> [BRIEF]
All entries shown below should be duplicated character for character.

***** INFORMATION
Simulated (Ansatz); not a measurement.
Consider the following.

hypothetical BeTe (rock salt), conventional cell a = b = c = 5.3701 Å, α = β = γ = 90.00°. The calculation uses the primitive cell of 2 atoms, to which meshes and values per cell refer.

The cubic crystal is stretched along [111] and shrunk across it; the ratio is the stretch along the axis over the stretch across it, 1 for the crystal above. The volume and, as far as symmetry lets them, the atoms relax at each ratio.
**********

> [SOLUTION]
Simulated (Ansatz); not a measurement.
Consider the following.

hypothetical BeTe (rock salt), conventional cell a = b = c = 5.3701 Å, α = β = γ = 90.00°. The calculation uses the primitive cell of 2 atoms, to which meshes and values per cell refer.

The cubic crystal is stretched along [111] and shrunk across it; the ratio is the stretch along the axis over the stretch across it, 1 for the crystal above. The volume and, as far as symmetry lets them, the atoms relax at each ratio.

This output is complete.